* WORK INSTRUCTION: Exact repetition is required: output every record in full.

* RECORDED INFORMATION:
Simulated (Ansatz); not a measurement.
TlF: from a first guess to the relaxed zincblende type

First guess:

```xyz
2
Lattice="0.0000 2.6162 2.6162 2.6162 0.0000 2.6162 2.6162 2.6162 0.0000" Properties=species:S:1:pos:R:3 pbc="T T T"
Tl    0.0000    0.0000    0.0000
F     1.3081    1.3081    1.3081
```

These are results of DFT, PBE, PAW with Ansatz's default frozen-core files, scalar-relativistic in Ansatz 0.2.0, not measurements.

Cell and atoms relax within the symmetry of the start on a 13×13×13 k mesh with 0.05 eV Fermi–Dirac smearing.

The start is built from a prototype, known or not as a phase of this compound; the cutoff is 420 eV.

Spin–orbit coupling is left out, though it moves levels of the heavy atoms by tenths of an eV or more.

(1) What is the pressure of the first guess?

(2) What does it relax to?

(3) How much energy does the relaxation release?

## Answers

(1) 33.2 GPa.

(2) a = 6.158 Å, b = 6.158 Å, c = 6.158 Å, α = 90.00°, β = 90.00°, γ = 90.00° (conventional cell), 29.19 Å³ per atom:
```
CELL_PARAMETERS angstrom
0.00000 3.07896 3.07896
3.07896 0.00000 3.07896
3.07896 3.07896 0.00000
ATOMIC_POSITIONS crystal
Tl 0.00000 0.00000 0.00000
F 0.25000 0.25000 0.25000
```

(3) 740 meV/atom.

* EXERCISE OUTPUT:
Simulated (Ansatz); not a measurement.
TlF: from a first guess to the relaxed zincblende type

First guess:

```xyz
2
Lattice="0.0000 2.6162 2.6162 2.6162 0.0000 2.6162 2.6162 2.6162 0.0000" Properties=species:S:1:pos:R:3 pbc="T T T"
Tl    0.0000    0.0000    0.0000
F     1.3081    1.3081    1.3081
```

These are results of DFT, PBE, PAW with Ansatz's default frozen-core files, scalar-relativistic in Ansatz 0.2.0, not measurements.

Cell and atoms relax within the symmetry of the start on a 13×13×13 k mesh with 0.05 eV Fermi–Dirac smearing.

The start is built from a prototype, known or not as a phase of this compound; the cutoff is 420 eV.

Spin–orbit coupling is left out, though it moves levels of the heavy atoms by tenths of an eV or more.

(1) What is the pressure of the first guess?

(2) What does it relax to?

(3) How much energy does the relaxation release?

## Answers

(1) 33.2 GPa.

(2) a = 6.158 Å, b = 6.158 Å, c = 6.158 Å, α = 90.00°, β = 90.00°, γ = 90.00° (conventional cell), 29.19 Å³ per atom:
```
CELL_PARAMETERS angstrom
0.00000 3.07896 3.07896
3.07896 0.00000 3.07896
3.07896 3.07896 0.00000
ATOMIC_POSITIONS crystal
Tl 0.00000 0.00000 0.00000
F 0.25000 0.25000 0.25000
```

(3) 740 meV/atom.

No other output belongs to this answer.